**Work instruction:**
Your task is to retype the listing word for word.

**Extracted entries:**
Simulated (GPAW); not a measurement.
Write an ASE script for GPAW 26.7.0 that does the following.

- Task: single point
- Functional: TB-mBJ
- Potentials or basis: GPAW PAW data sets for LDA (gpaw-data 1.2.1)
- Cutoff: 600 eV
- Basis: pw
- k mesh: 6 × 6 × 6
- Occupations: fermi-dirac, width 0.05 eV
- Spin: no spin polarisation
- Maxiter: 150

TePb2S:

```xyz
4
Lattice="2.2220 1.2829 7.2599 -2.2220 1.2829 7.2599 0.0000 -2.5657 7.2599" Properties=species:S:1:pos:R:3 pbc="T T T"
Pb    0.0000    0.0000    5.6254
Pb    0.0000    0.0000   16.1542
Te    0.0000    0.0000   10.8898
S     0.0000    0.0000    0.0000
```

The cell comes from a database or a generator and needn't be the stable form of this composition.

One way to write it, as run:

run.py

**Exercise result:**
Simulated (GPAW); not a measurement.
Write an ASE script for GPAW 26.7.0 that does the following.

- Task: single point
- Functional: TB-mBJ
- Potentials or basis: GPAW PAW data sets for LDA (gpaw-data 1.2.1)
- Cutoff: 600 eV
- Basis: pw
- k mesh: 6 × 6 × 6
- Occupations: fermi-dirac, width 0.05 eV
- Spin: no spin polarisation
- Maxiter: 150

TePb2S:

```xyz
4
Lattice="2.2220 1.2829 7.2599 -2.2220 1.2829 7.2599 0.0000 -2.5657 7.2599" Properties=species:S:1:pos:R:3 pbc="T T T"
Pb    0.0000    0.0000    5.6254
Pb    0.0000    0.0000   16.1542
Te    0.0000    0.0000   10.8898
S     0.0000    0.0000    0.0000
```

The cell comes from a database or a generator and needn't be the stable form of this composition.

One way to write it, as run:

run.py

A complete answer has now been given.